Word for word, set down the full listing below.

══ Source material

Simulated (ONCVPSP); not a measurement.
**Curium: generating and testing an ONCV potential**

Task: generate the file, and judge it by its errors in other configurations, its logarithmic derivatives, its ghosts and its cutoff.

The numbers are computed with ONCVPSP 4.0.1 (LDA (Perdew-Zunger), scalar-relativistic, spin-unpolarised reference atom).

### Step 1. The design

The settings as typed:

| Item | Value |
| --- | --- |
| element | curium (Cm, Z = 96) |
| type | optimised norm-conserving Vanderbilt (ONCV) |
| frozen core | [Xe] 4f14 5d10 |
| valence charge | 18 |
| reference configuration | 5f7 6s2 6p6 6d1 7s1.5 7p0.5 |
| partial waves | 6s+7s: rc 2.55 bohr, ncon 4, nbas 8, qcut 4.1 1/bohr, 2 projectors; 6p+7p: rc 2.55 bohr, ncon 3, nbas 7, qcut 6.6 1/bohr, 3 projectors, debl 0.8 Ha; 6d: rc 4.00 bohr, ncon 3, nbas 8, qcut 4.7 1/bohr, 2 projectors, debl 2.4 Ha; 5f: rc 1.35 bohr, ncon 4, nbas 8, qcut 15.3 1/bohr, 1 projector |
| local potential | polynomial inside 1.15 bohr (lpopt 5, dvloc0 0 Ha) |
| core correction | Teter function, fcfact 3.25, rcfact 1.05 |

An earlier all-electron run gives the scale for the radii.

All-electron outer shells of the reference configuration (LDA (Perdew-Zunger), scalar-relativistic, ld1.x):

════

— Task result —
Simulated (ONCVPSP); not a measurement.
**Curium: generating and testing an ONCV potential**

Task: generate the file, and judge it by its errors in other configurations, its logarithmic derivatives, its ghosts and its cutoff.

The numbers are computed with ONCVPSP 4.0.1 (LDA (Perdew-Zunger), scalar-relativistic, spin-unpolarised reference atom).

### Step 1. The design

The settings as typed:

| Item | Value |
| --- | --- |
| element | curium (Cm, Z = 96) |
| type | optimised norm-conserving Vanderbilt (ONCV) |
| frozen core | [Xe] 4f14 5d10 |
| valence charge | 18 |
| reference configuration | 5f7 6s2 6p6 6d1 7s1.5 7p0.5 |
| partial waves | 6s+7s: rc 2.55 bohr, ncon 4, nbas 8, qcut 4.1 1/bohr, 2 projectors; 6p+7p: rc 2.55 bohr, ncon 3, nbas 7, qcut 6.6 1/bohr, 3 projectors, debl 0.8 Ha; 6d: rc 4.00 bohr, ncon 3, nbas 8, qcut 4.7 1/bohr, 2 projectors, debl 2.4 Ha; 5f: rc 1.35 bohr, ncon 4, nbas 8, qcut 15.3 1/bohr, 1 projector |
| local potential | polynomial inside 1.15 bohr (lpopt 5, dvloc0 0 Ha) |
| core correction | Teter function, fcfact 3.25, rcfact 1.05 |

An earlier all-electron run gives the scale for the radii.

All-electron outer shells of the reference configuration (LDA (Perdew-Zunger), scalar-relativistic, ld1.x):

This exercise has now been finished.